ACTIVITY >> Reproduce all records below exactly.

PROVIDED DATA >>
- Opening Delimiter -
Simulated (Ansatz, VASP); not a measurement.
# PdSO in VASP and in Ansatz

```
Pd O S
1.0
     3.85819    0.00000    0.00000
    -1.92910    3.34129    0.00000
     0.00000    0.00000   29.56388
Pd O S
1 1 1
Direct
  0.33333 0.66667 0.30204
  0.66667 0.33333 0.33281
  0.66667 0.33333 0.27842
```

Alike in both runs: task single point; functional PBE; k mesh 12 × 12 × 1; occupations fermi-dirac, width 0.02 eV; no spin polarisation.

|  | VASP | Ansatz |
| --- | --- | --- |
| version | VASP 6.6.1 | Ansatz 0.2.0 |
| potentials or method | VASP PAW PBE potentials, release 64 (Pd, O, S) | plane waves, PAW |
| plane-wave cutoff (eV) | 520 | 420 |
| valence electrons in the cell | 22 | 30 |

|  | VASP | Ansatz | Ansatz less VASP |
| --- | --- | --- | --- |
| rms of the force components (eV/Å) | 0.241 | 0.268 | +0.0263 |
- Closing Delimiter -

WORKED SOLUTION >>
Simulated (Ansatz, VASP); not a measurement.
# PdSO in VASP and in Ansatz

```
Pd O S
1.0
     3.85819    0.00000    0.00000
    -1.92910    3.34129    0.00000
     0.00000    0.00000   29.56388
Pd O S
1 1 1
Direct
  0.33333 0.66667 0.30204
  0.66667 0.33333 0.33281
  0.66667 0.33333 0.27842
```

Alike in both runs: task single point; functional PBE; k mesh 12 × 12 × 1; occupations fermi-dirac, width 0.02 eV; no spin polarisation.

|  | VASP | Ansatz |
| --- | --- | --- |
| version | VASP 6.6.1 | Ansatz 0.2.0 |
| potentials or method | VASP PAW PBE potentials, release 64 (Pd, O, S) | plane waves, PAW |
| plane-wave cutoff (eV) | 520 | 420 |
| valence electrons in the cell | 22 | 30 |

|  | VASP | Ansatz | Ansatz less VASP |
| --- | --- | --- | --- |
| rms of the force components (eV/Å) | 0.241 | 0.268 | +0.0263 |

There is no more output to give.